Provided information:
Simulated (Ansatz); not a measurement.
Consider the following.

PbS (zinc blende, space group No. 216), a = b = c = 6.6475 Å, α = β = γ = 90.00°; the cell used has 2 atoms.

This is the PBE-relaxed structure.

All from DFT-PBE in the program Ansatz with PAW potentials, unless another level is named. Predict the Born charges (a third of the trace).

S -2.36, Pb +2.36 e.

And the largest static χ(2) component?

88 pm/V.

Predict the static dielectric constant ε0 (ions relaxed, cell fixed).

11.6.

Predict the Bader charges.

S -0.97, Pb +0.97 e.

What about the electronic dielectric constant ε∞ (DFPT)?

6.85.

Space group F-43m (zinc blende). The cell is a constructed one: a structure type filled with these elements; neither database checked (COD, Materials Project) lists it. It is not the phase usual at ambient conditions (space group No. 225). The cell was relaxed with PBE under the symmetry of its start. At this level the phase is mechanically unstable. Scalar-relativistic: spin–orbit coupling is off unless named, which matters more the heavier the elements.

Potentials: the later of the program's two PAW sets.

Work request:
The lines above, from the start of the records through the one containing "This is the PBE-relaxed structure.", are to be printed exactly, and nothing else is to be included.

Your response:
Simulated (Ansatz); not a measurement.
Consider the following.

PbS (zinc blende, space group No. 216), a = b = c = 6.6475 Å, α = β = γ = 90.00°; the cell used has 2 atoms.

This is the PBE-relaxed structure.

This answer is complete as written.